================
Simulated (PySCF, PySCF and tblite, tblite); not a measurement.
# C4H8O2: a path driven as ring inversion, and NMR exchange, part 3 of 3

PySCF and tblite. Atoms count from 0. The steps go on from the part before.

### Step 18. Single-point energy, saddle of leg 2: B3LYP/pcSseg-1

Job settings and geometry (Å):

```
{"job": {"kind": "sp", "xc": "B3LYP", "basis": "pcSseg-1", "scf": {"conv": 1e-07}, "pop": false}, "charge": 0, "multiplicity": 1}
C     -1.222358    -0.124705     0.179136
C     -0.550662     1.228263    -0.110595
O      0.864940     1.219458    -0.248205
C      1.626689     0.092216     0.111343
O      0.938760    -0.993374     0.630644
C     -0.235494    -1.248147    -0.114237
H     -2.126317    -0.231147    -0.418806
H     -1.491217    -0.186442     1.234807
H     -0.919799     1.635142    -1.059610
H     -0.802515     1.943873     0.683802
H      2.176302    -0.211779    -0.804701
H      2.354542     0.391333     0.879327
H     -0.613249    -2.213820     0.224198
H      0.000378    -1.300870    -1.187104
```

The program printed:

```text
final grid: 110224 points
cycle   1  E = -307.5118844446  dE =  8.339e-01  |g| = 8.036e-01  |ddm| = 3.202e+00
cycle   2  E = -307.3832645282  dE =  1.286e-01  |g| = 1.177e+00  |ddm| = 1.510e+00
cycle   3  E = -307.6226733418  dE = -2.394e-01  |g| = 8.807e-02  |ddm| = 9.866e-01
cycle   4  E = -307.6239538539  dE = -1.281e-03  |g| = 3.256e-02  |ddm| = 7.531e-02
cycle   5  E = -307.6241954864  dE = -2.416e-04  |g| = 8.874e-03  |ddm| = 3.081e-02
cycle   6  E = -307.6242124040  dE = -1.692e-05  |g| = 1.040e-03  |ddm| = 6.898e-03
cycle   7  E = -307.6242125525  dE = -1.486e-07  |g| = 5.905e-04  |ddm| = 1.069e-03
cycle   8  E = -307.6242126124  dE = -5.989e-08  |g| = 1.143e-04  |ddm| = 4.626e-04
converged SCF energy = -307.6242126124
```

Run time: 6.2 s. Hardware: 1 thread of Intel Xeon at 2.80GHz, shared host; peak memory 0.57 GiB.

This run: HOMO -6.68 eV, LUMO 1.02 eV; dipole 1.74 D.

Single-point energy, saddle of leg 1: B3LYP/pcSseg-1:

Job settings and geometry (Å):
================

> **REQUIREMENT**:
The first line of the entries above marks where to begin; repeat each line exactly through the one that contains "PySCF and tblite.", and include that line.

> **EXPECTED ANSWER**:
Simulated (PySCF, PySCF and tblite, tblite); not a measurement.
# C4H8O2: a path driven as ring inversion, and NMR exchange, part 3 of 3

PySCF and tblite. Atoms count from 0. The steps go on from the part before.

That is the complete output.